SUPPLIED ENTRIES –
################

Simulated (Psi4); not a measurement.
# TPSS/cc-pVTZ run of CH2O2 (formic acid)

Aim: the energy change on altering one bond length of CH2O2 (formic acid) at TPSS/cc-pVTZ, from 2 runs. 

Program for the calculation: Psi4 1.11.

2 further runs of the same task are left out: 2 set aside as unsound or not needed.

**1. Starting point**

################

WORK ITEM –
Would you restate every record word for word?

ANSWER SECTION –
Simulated (Psi4); not a measurement.
# TPSS/cc-pVTZ run of CH2O2 (formic acid)

Aim: the energy change on altering one bond length of CH2O2 (formic acid) at TPSS/cc-pVTZ, from 2 runs. 

Program for the calculation: Psi4 1.11.

2 further runs of the same task are left out: 2 set aside as unsound or not needed.

**1. Starting point**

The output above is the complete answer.